(WORK ITEM):
Take the lines from the beginning of the data below through the line holding "# Pd7Sb4Pr3, PBE: a" and return exactly those.

(SUPPLIED INFORMATION):
--

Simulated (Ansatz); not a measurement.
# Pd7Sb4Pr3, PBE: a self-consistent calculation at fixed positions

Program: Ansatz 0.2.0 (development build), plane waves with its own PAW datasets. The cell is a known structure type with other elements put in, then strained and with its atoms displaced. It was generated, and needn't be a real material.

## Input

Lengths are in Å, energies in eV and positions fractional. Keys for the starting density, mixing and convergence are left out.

--

(EXERCISE ANSWER):
Simulated (Ansatz); not a measurement.
# Pd7Sb4Pr3, PBE: a self-consistent calculation at fixed positions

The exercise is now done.